*** GIVEN INFORMATION
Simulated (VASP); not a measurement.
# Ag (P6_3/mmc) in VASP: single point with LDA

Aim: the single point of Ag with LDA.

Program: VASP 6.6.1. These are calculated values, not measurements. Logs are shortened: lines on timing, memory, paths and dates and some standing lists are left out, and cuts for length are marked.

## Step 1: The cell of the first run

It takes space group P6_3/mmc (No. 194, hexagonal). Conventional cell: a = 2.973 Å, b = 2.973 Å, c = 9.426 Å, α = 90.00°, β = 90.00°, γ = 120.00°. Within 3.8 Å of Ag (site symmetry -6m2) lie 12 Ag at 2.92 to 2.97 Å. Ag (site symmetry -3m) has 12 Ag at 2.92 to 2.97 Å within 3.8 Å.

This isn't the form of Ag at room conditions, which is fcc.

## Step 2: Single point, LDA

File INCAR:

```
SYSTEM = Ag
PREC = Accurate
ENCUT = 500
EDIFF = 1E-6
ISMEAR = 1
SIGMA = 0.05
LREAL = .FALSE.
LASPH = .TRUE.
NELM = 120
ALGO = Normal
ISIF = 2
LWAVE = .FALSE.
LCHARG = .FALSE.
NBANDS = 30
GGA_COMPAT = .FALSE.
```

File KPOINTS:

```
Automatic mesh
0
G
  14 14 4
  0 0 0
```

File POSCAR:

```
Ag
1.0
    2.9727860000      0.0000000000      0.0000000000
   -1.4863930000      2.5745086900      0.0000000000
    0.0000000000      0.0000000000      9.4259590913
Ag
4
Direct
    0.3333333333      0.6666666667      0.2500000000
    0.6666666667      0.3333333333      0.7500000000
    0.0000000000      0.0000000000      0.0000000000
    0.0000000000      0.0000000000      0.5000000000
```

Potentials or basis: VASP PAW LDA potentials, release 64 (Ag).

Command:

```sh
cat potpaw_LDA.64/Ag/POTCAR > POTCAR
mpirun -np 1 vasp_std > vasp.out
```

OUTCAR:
******

* _ACTION ITEM_
Print, exactly as written, the first line of the records above and each line after it until the line with "## Step 1: The cell of the first run", which is printed too.

* _TASK SOLUTION_
Simulated (VASP); not a measurement.
# Ag (P6_3/mmc) in VASP: single point with LDA

Aim: the single point of Ag with LDA.

Program: VASP 6.6.1. These are calculated values, not measurements. Logs are shortened: lines on timing, memory, paths and dates and some standing lists are left out, and cuts for length are marked.

## Step 1: The cell of the first run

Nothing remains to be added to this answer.